• _Data supplied_
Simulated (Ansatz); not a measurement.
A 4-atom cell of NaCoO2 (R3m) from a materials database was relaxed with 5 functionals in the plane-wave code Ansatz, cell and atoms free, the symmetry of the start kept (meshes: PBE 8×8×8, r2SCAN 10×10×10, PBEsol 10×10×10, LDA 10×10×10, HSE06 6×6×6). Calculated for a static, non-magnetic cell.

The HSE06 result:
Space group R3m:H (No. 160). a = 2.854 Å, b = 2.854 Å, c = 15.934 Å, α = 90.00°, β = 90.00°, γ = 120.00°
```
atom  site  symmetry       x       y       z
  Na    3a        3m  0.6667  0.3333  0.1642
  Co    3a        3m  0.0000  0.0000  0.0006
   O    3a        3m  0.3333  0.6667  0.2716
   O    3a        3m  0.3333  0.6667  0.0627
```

• _Activity_
Please set down each line of the records exactly as given.

• _Response area_
Simulated (Ansatz); not a measurement.
A 4-atom cell of NaCoO2 (R3m) from a materials database was relaxed with 5 functionals in the plane-wave code Ansatz, cell and atoms free, the symmetry of the start kept (meshes: PBE 8×8×8, r2SCAN 10×10×10, PBEsol 10×10×10, LDA 10×10×10, HSE06 6×6×6). Calculated for a static, non-magnetic cell.

The HSE06 result:
Space group R3m:H (No. 160). a = 2.854 Å, b = 2.854 Å, c = 15.934 Å, α = 90.00°, β = 90.00°, γ = 120.00°
```
atom  site  symmetry       x       y       z
  Na    3a        3m  0.6667  0.3333  0.1642
  Co    3a        3m  0.0000  0.0000  0.0006
   O    3a        3m  0.3333  0.6667  0.2716
   O    3a        3m  0.3333  0.6667  0.0627
```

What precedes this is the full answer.